▶ _DATA TO EXAMINE_
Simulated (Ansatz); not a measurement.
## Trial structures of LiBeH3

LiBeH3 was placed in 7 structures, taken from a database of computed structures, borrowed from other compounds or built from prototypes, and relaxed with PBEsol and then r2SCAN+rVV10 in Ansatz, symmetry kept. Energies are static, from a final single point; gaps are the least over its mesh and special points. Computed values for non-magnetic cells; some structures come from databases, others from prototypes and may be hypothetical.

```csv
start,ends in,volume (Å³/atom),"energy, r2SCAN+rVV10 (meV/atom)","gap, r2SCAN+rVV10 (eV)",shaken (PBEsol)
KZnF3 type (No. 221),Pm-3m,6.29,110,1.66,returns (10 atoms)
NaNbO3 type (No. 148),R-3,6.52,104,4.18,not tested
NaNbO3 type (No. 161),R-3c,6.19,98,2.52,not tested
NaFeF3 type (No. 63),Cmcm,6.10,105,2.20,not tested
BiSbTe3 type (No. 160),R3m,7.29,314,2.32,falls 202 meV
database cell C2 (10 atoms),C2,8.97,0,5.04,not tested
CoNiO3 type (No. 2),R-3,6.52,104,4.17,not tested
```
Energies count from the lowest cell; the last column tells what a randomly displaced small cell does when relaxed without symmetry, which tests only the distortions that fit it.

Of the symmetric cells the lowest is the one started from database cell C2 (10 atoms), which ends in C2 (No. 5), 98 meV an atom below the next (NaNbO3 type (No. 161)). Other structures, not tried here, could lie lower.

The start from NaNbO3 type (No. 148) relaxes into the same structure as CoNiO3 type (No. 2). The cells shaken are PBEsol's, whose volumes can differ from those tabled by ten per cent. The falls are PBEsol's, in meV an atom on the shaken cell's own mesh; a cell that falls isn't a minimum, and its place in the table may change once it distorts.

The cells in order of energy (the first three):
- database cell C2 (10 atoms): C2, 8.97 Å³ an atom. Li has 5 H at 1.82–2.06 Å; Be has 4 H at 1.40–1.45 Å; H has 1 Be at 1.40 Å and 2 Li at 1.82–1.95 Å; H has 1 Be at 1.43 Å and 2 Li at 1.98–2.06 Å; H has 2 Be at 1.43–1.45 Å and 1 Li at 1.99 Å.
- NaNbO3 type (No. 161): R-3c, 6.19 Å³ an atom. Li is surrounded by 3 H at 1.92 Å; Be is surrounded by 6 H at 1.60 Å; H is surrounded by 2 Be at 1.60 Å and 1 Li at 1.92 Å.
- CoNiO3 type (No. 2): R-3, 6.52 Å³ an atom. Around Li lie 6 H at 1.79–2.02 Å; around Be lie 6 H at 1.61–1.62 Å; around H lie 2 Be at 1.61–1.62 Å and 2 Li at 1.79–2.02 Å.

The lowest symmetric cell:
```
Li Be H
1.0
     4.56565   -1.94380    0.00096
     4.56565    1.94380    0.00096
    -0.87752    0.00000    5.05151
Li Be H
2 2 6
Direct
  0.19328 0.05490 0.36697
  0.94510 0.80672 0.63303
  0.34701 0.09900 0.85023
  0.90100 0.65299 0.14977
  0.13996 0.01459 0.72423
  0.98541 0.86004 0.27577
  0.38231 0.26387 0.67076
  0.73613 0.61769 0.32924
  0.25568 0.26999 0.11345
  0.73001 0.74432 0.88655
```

▶ _ASSIGNED TASK_
In the entries above, find the line holding "Of the symmetric" and the line holding "The cells in"; print both of them and every line between, exactly, and nothing else.

▶ _REPLY_
Of the symmetric cells the lowest is the one started from database cell C2 (10 atoms), which ends in C2 (No. 5), 98 meV an atom below the next (NaNbO3 type (No. 161)). Other structures, not tried here, could lie lower.

The start from NaNbO3 type (No. 148) relaxes into the same structure as CoNiO3 type (No. 2). The cells shaken are PBEsol's, whose volumes can differ from those tabled by ten per cent. The falls are PBEsol's, in meV an atom on the shaken cell's own mesh; a cell that falls isn't a minimum, and its place in the table may change once it distorts.

The cells in order of energy (the first three):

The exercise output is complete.